Activity: Copy nothing but the lines below running from the line containing "VASP runs on" through the line containing "The pressure settles", both end lines included.

Given information:
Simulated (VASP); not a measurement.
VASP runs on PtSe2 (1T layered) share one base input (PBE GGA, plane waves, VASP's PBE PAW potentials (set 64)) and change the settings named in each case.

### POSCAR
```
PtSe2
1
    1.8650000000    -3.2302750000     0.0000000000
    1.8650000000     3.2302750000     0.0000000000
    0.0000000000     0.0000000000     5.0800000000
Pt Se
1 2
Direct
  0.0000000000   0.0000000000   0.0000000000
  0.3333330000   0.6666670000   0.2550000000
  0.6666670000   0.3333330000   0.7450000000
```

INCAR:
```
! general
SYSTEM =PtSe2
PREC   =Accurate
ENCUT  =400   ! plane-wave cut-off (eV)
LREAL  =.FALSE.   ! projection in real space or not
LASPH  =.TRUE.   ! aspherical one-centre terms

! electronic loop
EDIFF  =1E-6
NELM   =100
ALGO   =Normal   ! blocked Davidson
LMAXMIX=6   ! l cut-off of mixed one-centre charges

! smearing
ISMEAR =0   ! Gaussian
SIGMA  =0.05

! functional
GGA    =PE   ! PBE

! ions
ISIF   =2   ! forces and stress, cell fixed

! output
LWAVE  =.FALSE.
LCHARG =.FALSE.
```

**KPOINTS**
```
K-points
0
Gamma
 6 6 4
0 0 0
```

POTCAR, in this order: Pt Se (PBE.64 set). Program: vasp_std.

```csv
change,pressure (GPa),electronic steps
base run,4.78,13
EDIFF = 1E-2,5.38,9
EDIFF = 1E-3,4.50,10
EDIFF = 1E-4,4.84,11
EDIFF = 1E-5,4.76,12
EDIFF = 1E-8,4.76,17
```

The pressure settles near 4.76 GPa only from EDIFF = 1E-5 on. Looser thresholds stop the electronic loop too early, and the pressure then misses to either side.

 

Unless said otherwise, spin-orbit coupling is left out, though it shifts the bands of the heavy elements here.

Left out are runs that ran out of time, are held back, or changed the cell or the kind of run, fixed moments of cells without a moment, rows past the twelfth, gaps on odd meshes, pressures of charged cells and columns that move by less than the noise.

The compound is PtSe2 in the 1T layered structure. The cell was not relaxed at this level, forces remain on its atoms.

Written answer:
VASP runs on PtSe2 (1T layered) share one base input (PBE GGA, plane waves, VASP's PBE PAW potentials (set 64)) and change the settings named in each case.

### POSCAR
```
PtSe2
1
    1.8650000000    -3.2302750000     0.0000000000
    1.8650000000     3.2302750000     0.0000000000
    0.0000000000     0.0000000000     5.0800000000
Pt Se
1 2
Direct
  0.0000000000   0.0000000000   0.0000000000
  0.3333330000   0.6666670000   0.2550000000
  0.6666670000   0.3333330000   0.7450000000
```

INCAR:
```
! general
SYSTEM =PtSe2
PREC   =Accurate
ENCUT  =400   ! plane-wave cut-off (eV)
LREAL  =.FALSE.   ! projection in real space or not
LASPH  =.TRUE.   ! aspherical one-centre terms

! electronic loop
EDIFF  =1E-6
NELM   =100
ALGO   =Normal   ! blocked Davidson
LMAXMIX=6   ! l cut-off of mixed one-centre charges

! smearing
ISMEAR =0   ! Gaussian
SIGMA  =0.05

! functional
GGA    =PE   ! PBE

! ions
ISIF   =2   ! forces and stress, cell fixed

! output
LWAVE  =.FALSE.
LCHARG =.FALSE.
```

**KPOINTS**
```
K-points
0
Gamma
 6 6 4
0 0 0
```

POTCAR, in this order: Pt Se (PBE.64 set). Program: vasp_std.

```csv
change,pressure (GPa),electronic steps
base run,4.78,13
EDIFF = 1E-2,5.38,9
EDIFF = 1E-3,4.50,10
EDIFF = 1E-4,4.84,11
EDIFF = 1E-5,4.76,12
EDIFF = 1E-8,4.76,17
```

The pressure settles near 4.76 GPa only from EDIFF = 1E-5 on. Looser thresholds stop the electronic loop too early, and the pressure then misses to either side.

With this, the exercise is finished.